TASK ITEM: Starting with the first line below, reproduce each line exactly until you have included the one bearing "Ansatz 0.2.0 |".

DATA:
◇ ◇ ◇ ◇

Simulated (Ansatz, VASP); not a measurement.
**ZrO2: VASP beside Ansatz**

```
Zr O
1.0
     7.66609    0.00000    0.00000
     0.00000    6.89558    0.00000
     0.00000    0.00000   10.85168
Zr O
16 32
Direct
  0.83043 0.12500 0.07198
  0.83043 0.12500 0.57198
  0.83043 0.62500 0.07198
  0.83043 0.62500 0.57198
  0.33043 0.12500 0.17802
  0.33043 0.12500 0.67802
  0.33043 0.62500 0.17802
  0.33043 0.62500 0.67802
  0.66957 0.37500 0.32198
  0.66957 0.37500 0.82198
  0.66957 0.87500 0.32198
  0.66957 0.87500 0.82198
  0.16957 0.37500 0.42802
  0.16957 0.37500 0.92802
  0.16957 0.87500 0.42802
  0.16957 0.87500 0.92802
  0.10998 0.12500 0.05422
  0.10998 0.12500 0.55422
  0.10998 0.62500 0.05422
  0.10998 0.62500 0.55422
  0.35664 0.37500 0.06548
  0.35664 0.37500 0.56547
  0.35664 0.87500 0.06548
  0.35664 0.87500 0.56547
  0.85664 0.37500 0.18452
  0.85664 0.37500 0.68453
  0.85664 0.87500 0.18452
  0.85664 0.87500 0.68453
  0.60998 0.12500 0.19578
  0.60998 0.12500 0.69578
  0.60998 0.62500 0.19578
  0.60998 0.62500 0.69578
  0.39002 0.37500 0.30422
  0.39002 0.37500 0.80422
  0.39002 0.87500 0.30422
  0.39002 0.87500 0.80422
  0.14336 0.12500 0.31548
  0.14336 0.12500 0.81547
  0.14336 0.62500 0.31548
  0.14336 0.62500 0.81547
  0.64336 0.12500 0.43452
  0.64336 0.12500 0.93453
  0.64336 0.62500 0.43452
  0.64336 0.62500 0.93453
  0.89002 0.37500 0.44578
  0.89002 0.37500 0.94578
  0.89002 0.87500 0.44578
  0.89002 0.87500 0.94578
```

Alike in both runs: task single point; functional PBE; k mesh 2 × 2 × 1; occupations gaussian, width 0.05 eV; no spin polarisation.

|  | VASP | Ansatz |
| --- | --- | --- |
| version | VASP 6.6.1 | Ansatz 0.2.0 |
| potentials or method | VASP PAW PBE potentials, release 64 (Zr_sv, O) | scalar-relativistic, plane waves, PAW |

◇ ◇ ◇ ◇

EXERCISE ANSWER:
Simulated (Ansatz, VASP); not a measurement.
**ZrO2: VASP beside Ansatz**

```
Zr O
1.0
     7.66609    0.00000    0.00000
     0.00000    6.89558    0.00000
     0.00000    0.00000   10.85168
Zr O
16 32
Direct
  0.83043 0.12500 0.07198
  0.83043 0.12500 0.57198
  0.83043 0.62500 0.07198
  0.83043 0.62500 0.57198
  0.33043 0.12500 0.17802
  0.33043 0.12500 0.67802
  0.33043 0.62500 0.17802
  0.33043 0.62500 0.67802
  0.66957 0.37500 0.32198
  0.66957 0.37500 0.82198
  0.66957 0.87500 0.32198
  0.66957 0.87500 0.82198
  0.16957 0.37500 0.42802
  0.16957 0.37500 0.92802
  0.16957 0.87500 0.42802
  0.16957 0.87500 0.92802
  0.10998 0.12500 0.05422
  0.10998 0.12500 0.55422
  0.10998 0.62500 0.05422
  0.10998 0.62500 0.55422
  0.35664 0.37500 0.06548
  0.35664 0.37500 0.56547
  0.35664 0.87500 0.06548
  0.35664 0.87500 0.56547
  0.85664 0.37500 0.18452
  0.85664 0.37500 0.68453
  0.85664 0.87500 0.18452
  0.85664 0.87500 0.68453
  0.60998 0.12500 0.19578
  0.60998 0.12500 0.69578
  0.60998 0.62500 0.19578
  0.60998 0.62500 0.69578
  0.39002 0.37500 0.30422
  0.39002 0.37500 0.80422
  0.39002 0.87500 0.30422
  0.39002 0.87500 0.80422
  0.14336 0.12500 0.31548
  0.14336 0.12500 0.81547
  0.14336 0.62500 0.31548
  0.14336 0.62500 0.81547
  0.64336 0.12500 0.43452
  0.64336 0.12500 0.93453
  0.64336 0.62500 0.43452
  0.64336 0.62500 0.93453
  0.89002 0.37500 0.44578
  0.89002 0.37500 0.94578
  0.89002 0.87500 0.44578
  0.89002 0.87500 0.94578
```

Alike in both runs: task single point; functional PBE; k mesh 2 × 2 × 1; occupations gaussian, width 0.05 eV; no spin polarisation.

|  | VASP | Ansatz |
| --- | --- | --- |
| version | VASP 6.6.1 | Ansatz 0.2.0 |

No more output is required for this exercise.